────
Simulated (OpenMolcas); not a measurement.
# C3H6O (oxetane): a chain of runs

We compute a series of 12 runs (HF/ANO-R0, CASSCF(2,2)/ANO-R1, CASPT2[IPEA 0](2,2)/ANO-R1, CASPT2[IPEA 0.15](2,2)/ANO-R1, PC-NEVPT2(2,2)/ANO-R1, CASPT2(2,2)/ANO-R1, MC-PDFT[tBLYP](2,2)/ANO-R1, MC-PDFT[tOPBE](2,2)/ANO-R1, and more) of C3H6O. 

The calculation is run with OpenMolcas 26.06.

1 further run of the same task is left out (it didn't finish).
────

Work request:
The data above must be reproduced in full, exactly as given.

Written reply:
Simulated (OpenMolcas); not a measurement.
# C3H6O (oxetane): a chain of runs

We compute a series of 12 runs (HF/ANO-R0, CASSCF(2,2)/ANO-R1, CASPT2[IPEA 0](2,2)/ANO-R1, CASPT2[IPEA 0.15](2,2)/ANO-R1, PC-NEVPT2(2,2)/ANO-R1, CASPT2(2,2)/ANO-R1, MC-PDFT[tBLYP](2,2)/ANO-R1, MC-PDFT[tOPBE](2,2)/ANO-R1, and more) of C3H6O. 

The calculation is run with OpenMolcas 26.06.

1 further run of the same task is left out (it didn't finish).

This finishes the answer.